**Data records:**
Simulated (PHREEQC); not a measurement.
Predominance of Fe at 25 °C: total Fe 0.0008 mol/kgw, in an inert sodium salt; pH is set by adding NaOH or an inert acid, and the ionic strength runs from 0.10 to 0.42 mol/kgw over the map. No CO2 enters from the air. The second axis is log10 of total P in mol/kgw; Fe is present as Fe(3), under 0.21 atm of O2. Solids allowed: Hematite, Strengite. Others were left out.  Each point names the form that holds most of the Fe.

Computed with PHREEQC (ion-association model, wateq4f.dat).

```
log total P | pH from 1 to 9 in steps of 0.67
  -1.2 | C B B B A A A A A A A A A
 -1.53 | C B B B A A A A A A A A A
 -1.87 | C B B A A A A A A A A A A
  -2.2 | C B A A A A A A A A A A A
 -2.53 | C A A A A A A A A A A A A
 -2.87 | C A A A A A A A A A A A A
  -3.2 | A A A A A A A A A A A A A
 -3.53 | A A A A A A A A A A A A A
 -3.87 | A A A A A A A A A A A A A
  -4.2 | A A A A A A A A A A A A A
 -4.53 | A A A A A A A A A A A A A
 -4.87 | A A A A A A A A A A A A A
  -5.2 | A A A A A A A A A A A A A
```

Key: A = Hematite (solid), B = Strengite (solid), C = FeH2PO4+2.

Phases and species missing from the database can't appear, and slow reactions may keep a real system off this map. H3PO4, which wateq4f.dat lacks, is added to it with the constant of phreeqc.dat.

**Work order:**
Repeat exactly, please, each line from the beginning of the data through the line with "Key: A = Hematite" in it, and only those lines.

**Task result:**
Simulated (PHREEQC); not a measurement.
Predominance of Fe at 25 °C: total Fe 0.0008 mol/kgw, in an inert sodium salt; pH is set by adding NaOH or an inert acid, and the ionic strength runs from 0.10 to 0.42 mol/kgw over the map. No CO2 enters from the air. The second axis is log10 of total P in mol/kgw; Fe is present as Fe(3), under 0.21 atm of O2. Solids allowed: Hematite, Strengite. Others were left out.  Each point names the form that holds most of the Fe.

Computed with PHREEQC (ion-association model, wateq4f.dat).

```
log total P | pH from 1 to 9 in steps of 0.67
  -1.2 | C B B B A A A A A A A A A
 -1.53 | C B B B A A A A A A A A A
 -1.87 | C B B A A A A A A A A A A
  -2.2 | C B A A A A A A A A A A A
 -2.53 | C A A A A A A A A A A A A
 -2.87 | C A A A A A A A A A A A A
  -3.2 | A A A A A A A A A A A A A
 -3.53 | A A A A A A A A A A A A A
 -3.87 | A A A A A A A A A A A A A
  -4.2 | A A A A A A A A A A A A A
 -4.53 | A A A A A A A A A A A A A
 -4.87 | A A A A A A A A A A A A A
  -5.2 | A A A A A A A A A A A A A
```

Key: A = Hematite (solid), B = Strengite (solid), C = FeH2PO4+2.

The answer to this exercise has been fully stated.